§ Assignment
Only one stretch of the records below should be repeated. It starts with the line containing "The structure (ball-and-stick" and goes on through the line containing "The structure derives", exactly as written.

§ Data for analysis
- Opening Delimiter -
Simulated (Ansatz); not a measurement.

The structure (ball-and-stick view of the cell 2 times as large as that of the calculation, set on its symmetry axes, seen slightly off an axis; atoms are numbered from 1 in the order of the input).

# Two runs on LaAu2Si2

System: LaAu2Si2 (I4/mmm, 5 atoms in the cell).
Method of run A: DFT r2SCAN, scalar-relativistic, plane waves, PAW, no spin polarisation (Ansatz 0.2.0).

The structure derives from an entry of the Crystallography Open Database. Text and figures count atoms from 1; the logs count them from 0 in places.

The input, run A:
- Closing Delimiter -

§ Expected answer
The structure (ball-and-stick view of the cell 2 times as large as that of the calculation, set on its symmetry axes, seen slightly off an axis; atoms are numbered from 1 in the order of the input).

# Two runs on LaAu2Si2

System: LaAu2Si2 (I4/mmm, 5 atoms in the cell).
Method of run A: DFT r2SCAN, scalar-relativistic, plane waves, PAW, no spin polarisation (Ansatz 0.2.0).

The structure derives from an entry of the Crystallography Open Database. Text and figures count atoms from 1; the logs count them from 0 in places.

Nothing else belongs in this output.